++++++++++

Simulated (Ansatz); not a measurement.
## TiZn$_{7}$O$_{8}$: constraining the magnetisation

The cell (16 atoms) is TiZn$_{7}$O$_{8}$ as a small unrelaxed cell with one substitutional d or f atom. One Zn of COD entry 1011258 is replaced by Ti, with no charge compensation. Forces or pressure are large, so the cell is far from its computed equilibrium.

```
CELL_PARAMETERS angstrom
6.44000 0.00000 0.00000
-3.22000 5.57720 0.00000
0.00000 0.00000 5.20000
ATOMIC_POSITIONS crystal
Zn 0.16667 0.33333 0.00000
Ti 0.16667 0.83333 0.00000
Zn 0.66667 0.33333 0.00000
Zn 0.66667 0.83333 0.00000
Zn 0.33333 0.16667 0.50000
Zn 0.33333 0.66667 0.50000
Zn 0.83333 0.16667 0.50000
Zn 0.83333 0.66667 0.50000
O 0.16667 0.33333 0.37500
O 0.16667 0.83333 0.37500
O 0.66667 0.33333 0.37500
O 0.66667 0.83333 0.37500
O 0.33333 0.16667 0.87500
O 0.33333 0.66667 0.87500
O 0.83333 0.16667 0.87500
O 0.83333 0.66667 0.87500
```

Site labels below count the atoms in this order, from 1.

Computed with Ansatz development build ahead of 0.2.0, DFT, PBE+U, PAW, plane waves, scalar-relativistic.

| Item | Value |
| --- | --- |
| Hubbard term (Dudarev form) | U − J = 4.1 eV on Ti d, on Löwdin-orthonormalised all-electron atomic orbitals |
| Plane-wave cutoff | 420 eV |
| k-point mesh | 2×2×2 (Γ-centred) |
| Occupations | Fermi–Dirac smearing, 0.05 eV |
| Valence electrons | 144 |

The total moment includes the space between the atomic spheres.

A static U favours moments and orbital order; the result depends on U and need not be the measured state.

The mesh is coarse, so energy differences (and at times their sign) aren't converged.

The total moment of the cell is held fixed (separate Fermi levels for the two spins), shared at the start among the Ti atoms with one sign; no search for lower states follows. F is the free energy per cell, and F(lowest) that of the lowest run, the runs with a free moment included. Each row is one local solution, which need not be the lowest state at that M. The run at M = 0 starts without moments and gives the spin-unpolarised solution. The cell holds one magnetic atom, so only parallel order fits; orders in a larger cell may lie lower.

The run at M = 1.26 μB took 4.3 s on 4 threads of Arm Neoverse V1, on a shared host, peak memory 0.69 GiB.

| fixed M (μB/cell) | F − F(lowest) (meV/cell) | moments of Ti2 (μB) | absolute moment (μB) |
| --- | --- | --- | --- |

++++++++++

WORK ITEM: Above are the records. Print exactly, and only, the lines from the line with "Site labels below" to the line with "cutoff | 420 eV |", both inclusive.

WRITTEN ANSWER:
Site labels below count the atoms in this order, from 1.

Computed with Ansatz development build ahead of 0.2.0, DFT, PBE+U, PAW, plane waves, scalar-relativistic.

| Item | Value |
| --- | --- |
| Hubbard term (Dudarev form) | U − J = 4.1 eV on Ti d, on Löwdin-orthonormalised all-electron atomic orbitals |
| Plane-wave cutoff | 420 eV |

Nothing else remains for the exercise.